### EXERCISE
Taking the listing below, restate word for word each line from the line with "Aim: a geometry optimisation of SnCl2." to the line with "### Step 2.", ends included, and stop there.

▬▬▬▬▬▬▬▬▬▬

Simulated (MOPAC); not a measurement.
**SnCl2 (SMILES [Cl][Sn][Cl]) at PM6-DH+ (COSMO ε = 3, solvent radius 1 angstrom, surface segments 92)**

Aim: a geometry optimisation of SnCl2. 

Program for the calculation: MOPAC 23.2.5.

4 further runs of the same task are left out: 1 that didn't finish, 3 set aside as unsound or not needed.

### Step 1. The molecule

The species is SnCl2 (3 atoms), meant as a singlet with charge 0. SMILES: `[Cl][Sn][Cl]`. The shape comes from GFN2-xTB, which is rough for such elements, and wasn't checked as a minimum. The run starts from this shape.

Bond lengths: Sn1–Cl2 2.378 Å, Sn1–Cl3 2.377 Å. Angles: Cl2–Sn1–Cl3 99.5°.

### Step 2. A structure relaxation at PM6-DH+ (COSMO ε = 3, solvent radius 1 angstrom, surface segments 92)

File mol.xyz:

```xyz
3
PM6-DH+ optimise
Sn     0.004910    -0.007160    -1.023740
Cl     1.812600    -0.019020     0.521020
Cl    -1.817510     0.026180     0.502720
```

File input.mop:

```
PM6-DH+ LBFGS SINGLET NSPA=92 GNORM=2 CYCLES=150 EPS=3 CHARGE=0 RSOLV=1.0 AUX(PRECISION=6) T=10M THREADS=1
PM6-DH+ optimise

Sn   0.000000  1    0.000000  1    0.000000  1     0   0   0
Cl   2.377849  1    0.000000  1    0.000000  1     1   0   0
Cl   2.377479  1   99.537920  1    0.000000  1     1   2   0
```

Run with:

▬▬▬▬▬▬▬▬▬▬

### ANSWER AREA
Aim: a geometry optimisation of SnCl2. 

Program for the calculation: MOPAC 23.2.5.

4 further runs of the same task are left out: 1 that didn't finish, 3 set aside as unsound or not needed.

### Step 1. The molecule

The species is SnCl2 (3 atoms), meant as a singlet with charge 0. SMILES: `[Cl][Sn][Cl]`. The shape comes from GFN2-xTB, which is rough for such elements, and wasn't checked as a minimum. The run starts from this shape.

Bond lengths: Sn1–Cl2 2.378 Å, Sn1–Cl3 2.377 Å. Angles: Cl2–Sn1–Cl3 99.5°.

### Step 2. A structure relaxation at PM6-DH+ (COSMO ε = 3, solvent radius 1 angstrom, surface segments 92)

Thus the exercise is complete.